**Listed entries:**
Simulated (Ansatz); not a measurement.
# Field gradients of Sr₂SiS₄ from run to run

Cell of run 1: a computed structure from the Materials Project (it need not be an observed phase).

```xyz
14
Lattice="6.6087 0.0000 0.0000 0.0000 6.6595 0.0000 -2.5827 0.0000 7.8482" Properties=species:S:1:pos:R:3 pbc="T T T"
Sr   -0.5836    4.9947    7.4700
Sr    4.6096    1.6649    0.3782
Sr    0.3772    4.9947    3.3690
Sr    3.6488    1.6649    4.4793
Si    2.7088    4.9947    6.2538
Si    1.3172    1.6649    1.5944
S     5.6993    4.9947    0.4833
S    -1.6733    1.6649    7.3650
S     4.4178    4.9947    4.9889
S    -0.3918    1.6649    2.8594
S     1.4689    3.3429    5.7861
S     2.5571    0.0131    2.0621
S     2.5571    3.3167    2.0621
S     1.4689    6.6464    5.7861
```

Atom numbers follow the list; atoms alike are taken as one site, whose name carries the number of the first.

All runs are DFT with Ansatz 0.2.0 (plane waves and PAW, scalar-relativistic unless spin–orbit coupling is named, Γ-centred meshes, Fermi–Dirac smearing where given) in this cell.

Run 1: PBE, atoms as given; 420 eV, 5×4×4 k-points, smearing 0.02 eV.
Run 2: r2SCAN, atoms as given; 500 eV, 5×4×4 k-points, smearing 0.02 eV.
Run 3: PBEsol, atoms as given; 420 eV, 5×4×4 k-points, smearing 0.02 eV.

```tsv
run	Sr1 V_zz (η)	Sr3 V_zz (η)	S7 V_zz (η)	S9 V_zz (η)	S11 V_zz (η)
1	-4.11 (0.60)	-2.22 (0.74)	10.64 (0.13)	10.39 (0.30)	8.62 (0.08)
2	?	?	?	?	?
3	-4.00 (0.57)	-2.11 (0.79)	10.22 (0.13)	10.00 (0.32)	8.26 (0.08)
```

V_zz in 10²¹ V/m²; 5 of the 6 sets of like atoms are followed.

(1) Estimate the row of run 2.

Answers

**Work instruction:** Stop at the line containing "Atom numbers follow". Please print exactly every line before it from the start of the records, plus that line itself, and nothing else.

**Answer space:**
Simulated (Ansatz); not a measurement.
# Field gradients of Sr₂SiS₄ from run to run

Cell of run 1: a computed structure from the Materials Project (it need not be an observed phase).

```xyz
14
Lattice="6.6087 0.0000 0.0000 0.0000 6.6595 0.0000 -2.5827 0.0000 7.8482" Properties=species:S:1:pos:R:3 pbc="T T T"
Sr   -0.5836    4.9947    7.4700
Sr    4.6096    1.6649    0.3782
Sr    0.3772    4.9947    3.3690
Sr    3.6488    1.6649    4.4793
Si    2.7088    4.9947    6.2538
Si    1.3172    1.6649    1.5944
S     5.6993    4.9947    0.4833
S    -1.6733    1.6649    7.3650
S     4.4178    4.9947    4.9889
S    -0.3918    1.6649    2.8594
S     1.4689    3.3429    5.7861
S     2.5571    0.0131    2.0621
S     2.5571    3.3167    2.0621
S     1.4689    6.6464    5.7861
```

Atom numbers follow the list; atoms alike are taken as one site, whose name carries the number of the first.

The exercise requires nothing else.